──────────────────────────────
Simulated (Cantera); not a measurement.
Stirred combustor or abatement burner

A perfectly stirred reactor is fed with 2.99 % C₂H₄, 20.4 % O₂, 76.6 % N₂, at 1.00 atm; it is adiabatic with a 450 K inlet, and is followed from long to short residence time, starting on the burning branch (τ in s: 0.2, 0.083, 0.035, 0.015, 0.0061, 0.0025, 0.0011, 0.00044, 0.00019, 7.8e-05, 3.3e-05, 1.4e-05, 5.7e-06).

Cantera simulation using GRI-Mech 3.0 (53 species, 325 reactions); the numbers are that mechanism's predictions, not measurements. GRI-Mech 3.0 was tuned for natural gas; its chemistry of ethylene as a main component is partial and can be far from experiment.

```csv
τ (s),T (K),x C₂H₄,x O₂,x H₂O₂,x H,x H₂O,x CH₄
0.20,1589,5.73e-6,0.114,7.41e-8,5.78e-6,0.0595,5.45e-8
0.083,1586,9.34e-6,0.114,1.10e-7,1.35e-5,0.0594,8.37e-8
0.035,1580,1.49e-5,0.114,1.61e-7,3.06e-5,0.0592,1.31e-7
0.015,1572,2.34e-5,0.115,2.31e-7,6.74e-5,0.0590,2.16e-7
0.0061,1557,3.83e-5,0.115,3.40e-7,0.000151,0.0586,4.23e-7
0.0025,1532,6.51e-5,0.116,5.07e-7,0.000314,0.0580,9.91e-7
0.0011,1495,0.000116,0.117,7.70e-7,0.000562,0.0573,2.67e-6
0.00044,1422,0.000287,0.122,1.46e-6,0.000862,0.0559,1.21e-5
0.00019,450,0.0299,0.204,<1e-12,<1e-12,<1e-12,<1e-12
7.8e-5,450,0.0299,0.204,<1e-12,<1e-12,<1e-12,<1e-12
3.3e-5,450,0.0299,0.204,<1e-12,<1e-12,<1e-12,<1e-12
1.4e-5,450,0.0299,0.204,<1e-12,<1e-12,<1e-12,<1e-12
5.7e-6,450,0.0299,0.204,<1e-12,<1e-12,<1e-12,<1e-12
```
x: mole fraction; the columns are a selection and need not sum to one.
──────────────────────────────

• [TASK ITEM]: Copy the records above faithfully. Begin at their first line, end at the line containing "A perfectly stirred", and include nothing else.

• [WORKED SOLUTION]:
Simulated (Cantera); not a measurement.
Stirred combustor or abatement burner

A perfectly stirred reactor is fed with 2.99 % C₂H₄, 20.4 % O₂, 76.6 % N₂, at 1.00 atm; it is adiabatic with a 450 K inlet, and is followed from long to short residence time, starting on the burning branch (τ in s: 0.2, 0.083, 0.035, 0.015, 0.0061, 0.0025, 0.0011, 0.00044, 0.00019, 7.8e-05, 3.3e-05, 1.4e-05, 5.7e-06).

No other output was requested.